■ Work task
When you repeat the listing, keep every character as it is.

■ Recorded information
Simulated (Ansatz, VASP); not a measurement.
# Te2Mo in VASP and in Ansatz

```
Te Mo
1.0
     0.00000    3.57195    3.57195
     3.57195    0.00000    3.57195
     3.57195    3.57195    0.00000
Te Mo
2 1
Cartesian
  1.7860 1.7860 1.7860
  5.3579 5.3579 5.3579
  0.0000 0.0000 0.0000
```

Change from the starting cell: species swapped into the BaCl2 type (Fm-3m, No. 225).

■ Your solution
Simulated (Ansatz, VASP); not a measurement.
# Te2Mo in VASP and in Ansatz

```
Te Mo
1.0
     0.00000    3.57195    3.57195
     3.57195    0.00000    3.57195
     3.57195    3.57195    0.00000
Te Mo
2 1
Cartesian
  1.7860 1.7860 1.7860
  5.3579 5.3579 5.3579
  0.0000 0.0000 0.0000
```

Change from the starting cell: species swapped into the BaCl2 type (Fm-3m, No. 225).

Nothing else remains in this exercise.